_WORK REQUEST_:
Quote the records below word for word, please, from the very first line through the one that contains "The runs below", and nothing beyond it.

╭─ DATA
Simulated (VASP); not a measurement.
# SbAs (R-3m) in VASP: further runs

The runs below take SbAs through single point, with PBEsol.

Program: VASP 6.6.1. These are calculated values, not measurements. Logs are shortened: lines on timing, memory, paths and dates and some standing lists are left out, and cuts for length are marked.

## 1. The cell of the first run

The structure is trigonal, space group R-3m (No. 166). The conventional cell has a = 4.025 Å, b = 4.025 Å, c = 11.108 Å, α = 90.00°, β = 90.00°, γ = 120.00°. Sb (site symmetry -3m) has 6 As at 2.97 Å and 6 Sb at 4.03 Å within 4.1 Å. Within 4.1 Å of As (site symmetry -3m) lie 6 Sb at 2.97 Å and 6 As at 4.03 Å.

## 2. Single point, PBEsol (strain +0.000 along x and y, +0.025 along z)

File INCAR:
╰─

_PROBLEM SOLUTION_:
Simulated (VASP); not a measurement.
# SbAs (R-3m) in VASP: further runs

The runs below take SbAs through single point, with PBEsol.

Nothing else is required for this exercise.